*** Opening The data ***

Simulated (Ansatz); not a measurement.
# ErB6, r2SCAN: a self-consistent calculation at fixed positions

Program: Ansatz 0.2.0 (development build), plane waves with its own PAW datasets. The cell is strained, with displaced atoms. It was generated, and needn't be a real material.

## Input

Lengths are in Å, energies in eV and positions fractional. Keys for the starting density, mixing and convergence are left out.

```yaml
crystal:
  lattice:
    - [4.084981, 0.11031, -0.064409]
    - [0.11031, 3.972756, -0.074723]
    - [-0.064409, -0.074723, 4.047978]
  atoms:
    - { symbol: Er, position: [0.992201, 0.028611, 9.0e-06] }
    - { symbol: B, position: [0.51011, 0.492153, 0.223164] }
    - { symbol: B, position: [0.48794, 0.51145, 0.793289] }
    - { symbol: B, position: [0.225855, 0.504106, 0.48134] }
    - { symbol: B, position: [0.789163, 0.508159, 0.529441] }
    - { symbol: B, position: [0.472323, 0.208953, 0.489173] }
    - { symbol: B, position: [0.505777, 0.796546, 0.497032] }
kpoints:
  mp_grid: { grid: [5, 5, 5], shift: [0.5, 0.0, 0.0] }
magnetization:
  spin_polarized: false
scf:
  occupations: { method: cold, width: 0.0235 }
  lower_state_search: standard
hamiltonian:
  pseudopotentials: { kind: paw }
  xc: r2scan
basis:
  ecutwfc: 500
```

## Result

*** Closing The data ***

Activity —
Would you print each line of the listing again, unaltered?

Exercise response —
Simulated (Ansatz); not a measurement.
# ErB6, r2SCAN: a self-consistent calculation at fixed positions

Program: Ansatz 0.2.0 (development build), plane waves with its own PAW datasets. The cell is strained, with displaced atoms. It was generated, and needn't be a real material.

## Input

Lengths are in Å, energies in eV and positions fractional. Keys for the starting density, mixing and convergence are left out.

```yaml
crystal:
  lattice:
    - [4.084981, 0.11031, -0.064409]
    - [0.11031, 3.972756, -0.074723]
    - [-0.064409, -0.074723, 4.047978]
  atoms:
    - { symbol: Er, position: [0.992201, 0.028611, 9.0e-06] }
    - { symbol: B, position: [0.51011, 0.492153, 0.223164] }
    - { symbol: B, position: [0.48794, 0.51145, 0.793289] }
    - { symbol: B, position: [0.225855, 0.504106, 0.48134] }
    - { symbol: B, position: [0.789163, 0.508159, 0.529441] }
    - { symbol: B, position: [0.472323, 0.208953, 0.489173] }
    - { symbol: B, position: [0.505777, 0.796546, 0.497032] }
kpoints:
  mp_grid: { grid: [5, 5, 5], shift: [0.5, 0.0, 0.0] }
magnetization:
  spin_polarized: false
scf:
  occupations: { method: cold, width: 0.0235 }
  lower_state_search: standard
hamiltonian:
  pseudopotentials: { kind: paw }
  xc: r2scan
basis:
  ecutwfc: 500
```

## Result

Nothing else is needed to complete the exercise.